▶ [Work instruction]
Could you retype the entries exactly as they are?

▶ [Given entries]
»»

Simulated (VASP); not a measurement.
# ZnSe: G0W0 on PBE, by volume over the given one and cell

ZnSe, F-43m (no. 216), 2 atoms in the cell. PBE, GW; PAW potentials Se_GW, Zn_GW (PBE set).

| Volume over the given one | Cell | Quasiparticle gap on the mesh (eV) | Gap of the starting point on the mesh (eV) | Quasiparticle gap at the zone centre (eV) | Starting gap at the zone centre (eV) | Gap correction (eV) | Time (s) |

««

▶ [Response area]
Simulated (VASP); not a measurement.
# ZnSe: G0W0 on PBE, by volume over the given one and cell

ZnSe, F-43m (no. 216), 2 atoms in the cell. PBE, GW; PAW potentials Se_GW, Zn_GW (PBE set).

| Volume over the given one | Cell | Quasiparticle gap on the mesh (eV) | Gap of the starting point on the mesh (eV) | Quasiparticle gap at the zone centre (eV) | Starting gap at the zone centre (eV) | Gap correction (eV) | Time (s) |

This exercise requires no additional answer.